* **Exercise**
Would you reproduce, without any alteration, the lines from the opening line of the entries through the line that has "- The T1u mode" in it?

[[ Information given, beginning ]]

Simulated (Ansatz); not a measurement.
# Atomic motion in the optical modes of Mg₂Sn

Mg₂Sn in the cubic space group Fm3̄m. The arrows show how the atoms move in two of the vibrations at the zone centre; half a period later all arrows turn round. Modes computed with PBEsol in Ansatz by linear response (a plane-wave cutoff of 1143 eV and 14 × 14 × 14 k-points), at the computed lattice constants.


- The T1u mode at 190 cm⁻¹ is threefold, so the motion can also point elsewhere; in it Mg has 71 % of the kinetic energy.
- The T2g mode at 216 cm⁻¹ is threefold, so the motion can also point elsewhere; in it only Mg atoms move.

[[ Information given, end ]]

* **Written solution**
Simulated (Ansatz); not a measurement.
# Atomic motion in the optical modes of Mg₂Sn

Mg₂Sn in the cubic space group Fm3̄m. The arrows show how the atoms move in two of the vibrations at the zone centre; half a period later all arrows turn round. Modes computed with PBEsol in Ansatz by linear response (a plane-wave cutoff of 1143 eV and 14 × 14 × 14 k-points), at the computed lattice constants.


- The T1u mode at 190 cm⁻¹ is threefold, so the motion can also point elsewhere; in it Mg has 71 % of the kinetic energy.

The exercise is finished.